▶ Exercise: As soon as the line containing "the map show?**" appears in the material below, start returning lines exactly, and end with the line containing "level of theory?**".

##########
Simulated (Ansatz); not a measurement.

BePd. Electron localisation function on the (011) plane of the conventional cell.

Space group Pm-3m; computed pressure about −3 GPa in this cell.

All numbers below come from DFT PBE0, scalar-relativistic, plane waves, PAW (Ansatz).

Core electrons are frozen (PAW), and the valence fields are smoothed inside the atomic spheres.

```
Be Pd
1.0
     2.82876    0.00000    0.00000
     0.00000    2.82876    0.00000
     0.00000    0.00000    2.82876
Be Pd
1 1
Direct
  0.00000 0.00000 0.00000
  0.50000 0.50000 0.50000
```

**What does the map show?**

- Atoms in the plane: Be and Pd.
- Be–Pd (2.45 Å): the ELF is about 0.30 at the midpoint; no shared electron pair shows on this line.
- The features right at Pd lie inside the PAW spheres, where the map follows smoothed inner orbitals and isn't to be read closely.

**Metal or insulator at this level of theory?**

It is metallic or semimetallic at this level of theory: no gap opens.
##########

▶ Exercise solution:
**What does the map show?**

- Atoms in the plane: Be and Pd.
- Be–Pd (2.45 Å): the ELF is about 0.30 at the midpoint; no shared electron pair shows on this line.
- The features right at Pd lie inside the PAW spheres, where the map follows smoothed inner orbitals and isn't to be read closely.

**Metal or insulator at this level of theory?**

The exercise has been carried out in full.